§ **Required action**: Write every entry out again, unchanged.

§ **Study material**:
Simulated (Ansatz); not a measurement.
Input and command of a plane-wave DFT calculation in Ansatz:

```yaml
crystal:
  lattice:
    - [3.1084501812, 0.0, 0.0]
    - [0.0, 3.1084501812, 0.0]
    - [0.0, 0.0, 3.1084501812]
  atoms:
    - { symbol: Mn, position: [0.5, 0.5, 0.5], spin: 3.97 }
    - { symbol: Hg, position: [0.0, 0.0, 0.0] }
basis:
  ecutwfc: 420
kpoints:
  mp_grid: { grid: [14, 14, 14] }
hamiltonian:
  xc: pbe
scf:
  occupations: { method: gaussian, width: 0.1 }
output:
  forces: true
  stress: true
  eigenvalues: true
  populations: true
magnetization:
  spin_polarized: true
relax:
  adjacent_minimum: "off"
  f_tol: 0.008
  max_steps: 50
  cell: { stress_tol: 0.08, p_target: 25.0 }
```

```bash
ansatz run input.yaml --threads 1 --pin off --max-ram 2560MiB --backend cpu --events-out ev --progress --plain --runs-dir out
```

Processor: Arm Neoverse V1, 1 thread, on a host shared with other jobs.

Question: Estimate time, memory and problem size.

§ **Reply**:
Simulated (Ansatz); not a measurement.
Input and command of a plane-wave DFT calculation in Ansatz:

```yaml
crystal:
  lattice:
    - [3.1084501812, 0.0, 0.0]
    - [0.0, 3.1084501812, 0.0]
    - [0.0, 0.0, 3.1084501812]
  atoms:
    - { symbol: Mn, position: [0.5, 0.5, 0.5], spin: 3.97 }
    - { symbol: Hg, position: [0.0, 0.0, 0.0] }
basis:
  ecutwfc: 420
kpoints:
  mp_grid: { grid: [14, 14, 14] }
hamiltonian:
  xc: pbe
scf:
  occupations: { method: gaussian, width: 0.1 }
output:
  forces: true
  stress: true
  eigenvalues: true
  populations: true
magnetization:
  spin_polarized: true
relax:
  adjacent_minimum: "off"
  f_tol: 0.008
  max_steps: 50
  cell: { stress_tol: 0.08, p_target: 25.0 }
```

```bash
ansatz run input.yaml --threads 1 --pin off --max-ram 2560MiB --backend cpu --events-out ev --progress --plain --runs-dir out
```

Processor: Arm Neoverse V1, 1 thread, on a host shared with other jobs.

Question: Estimate time, memory and problem size.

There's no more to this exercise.